(Required action): Beginning at the top of the material, repeat each line exactly, and stop once the line with "Consider GaN in" has been written.

(Given information):
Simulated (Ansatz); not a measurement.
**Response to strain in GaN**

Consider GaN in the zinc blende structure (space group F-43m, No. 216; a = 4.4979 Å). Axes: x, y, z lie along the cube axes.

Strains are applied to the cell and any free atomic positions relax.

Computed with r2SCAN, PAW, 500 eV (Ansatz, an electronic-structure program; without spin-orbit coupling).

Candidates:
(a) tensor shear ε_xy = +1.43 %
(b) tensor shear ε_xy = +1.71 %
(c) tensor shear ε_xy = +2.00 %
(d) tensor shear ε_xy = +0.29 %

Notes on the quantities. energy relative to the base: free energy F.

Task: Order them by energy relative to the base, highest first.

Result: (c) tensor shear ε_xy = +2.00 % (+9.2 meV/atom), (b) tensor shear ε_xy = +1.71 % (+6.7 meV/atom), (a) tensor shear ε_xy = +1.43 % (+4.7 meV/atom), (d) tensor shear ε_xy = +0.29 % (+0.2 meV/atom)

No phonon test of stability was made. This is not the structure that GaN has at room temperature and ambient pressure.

(Task solution):
Simulated (Ansatz); not a measurement.
**Response to strain in GaN**

Consider GaN in the zinc blende structure (space group F-43m, No. 216; a = 4.4979 Å). Axes: x, y, z lie along the cube axes.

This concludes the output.